**Required action:**
Start to finish, return the listing exactly as written.

====================

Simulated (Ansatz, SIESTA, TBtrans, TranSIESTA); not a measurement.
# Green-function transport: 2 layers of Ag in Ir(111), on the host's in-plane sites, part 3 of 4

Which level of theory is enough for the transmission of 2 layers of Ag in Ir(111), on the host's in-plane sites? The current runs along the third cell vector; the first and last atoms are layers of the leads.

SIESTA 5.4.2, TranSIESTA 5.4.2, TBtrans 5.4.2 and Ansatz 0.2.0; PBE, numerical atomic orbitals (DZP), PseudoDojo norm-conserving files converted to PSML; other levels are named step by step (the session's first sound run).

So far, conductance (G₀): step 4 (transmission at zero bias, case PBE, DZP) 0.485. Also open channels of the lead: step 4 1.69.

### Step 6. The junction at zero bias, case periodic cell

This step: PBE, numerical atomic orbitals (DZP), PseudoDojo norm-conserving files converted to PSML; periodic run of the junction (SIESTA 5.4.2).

====================

**Task output:**
Simulated (Ansatz, SIESTA, TBtrans, TranSIESTA); not a measurement.
# Green-function transport: 2 layers of Ag in Ir(111), on the host's in-plane sites, part 3 of 4

Which level of theory is enough for the transmission of 2 layers of Ag in Ir(111), on the host's in-plane sites? The current runs along the third cell vector; the first and last atoms are layers of the leads.

SIESTA 5.4.2, TranSIESTA 5.4.2, TBtrans 5.4.2 and Ansatz 0.2.0; PBE, numerical atomic orbitals (DZP), PseudoDojo norm-conserving files converted to PSML; other levels are named step by step (the session's first sound run).

So far, conductance (G₀): step 4 (transmission at zero bias, case PBE, DZP) 0.485. Also open channels of the lead: step 4 1.69.

### Step 6. The junction at zero bias, case periodic cell

This step: PBE, numerical atomic orbitals (DZP), PseudoDojo norm-conserving files converted to PSML; periodic run of the junction (SIESTA 5.4.2).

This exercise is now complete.